▬▬▬
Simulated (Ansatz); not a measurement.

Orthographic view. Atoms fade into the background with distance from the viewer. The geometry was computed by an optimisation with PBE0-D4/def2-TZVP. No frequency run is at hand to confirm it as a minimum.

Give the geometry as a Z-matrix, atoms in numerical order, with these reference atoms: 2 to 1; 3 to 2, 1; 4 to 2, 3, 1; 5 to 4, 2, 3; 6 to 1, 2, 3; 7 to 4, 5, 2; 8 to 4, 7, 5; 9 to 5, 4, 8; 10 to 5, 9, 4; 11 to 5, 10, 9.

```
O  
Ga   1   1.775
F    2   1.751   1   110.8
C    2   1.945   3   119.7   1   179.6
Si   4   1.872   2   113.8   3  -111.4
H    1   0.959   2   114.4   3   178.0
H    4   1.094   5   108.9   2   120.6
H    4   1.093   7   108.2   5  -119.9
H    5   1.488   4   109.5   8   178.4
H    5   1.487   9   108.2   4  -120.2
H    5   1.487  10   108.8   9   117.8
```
▬▬▬

**Work item**: Please copy only the lines between the first line of the entries and the line with "Orthographic view. Atoms", keeping those two end lines as well, exactly as written.

**Written reply**:
Simulated (Ansatz); not a measurement.

Orthographic view. Atoms fade into the background with distance from the viewer. The geometry was computed by an optimisation with PBE0-D4/def2-TZVP. No frequency run is at hand to confirm it as a minimum.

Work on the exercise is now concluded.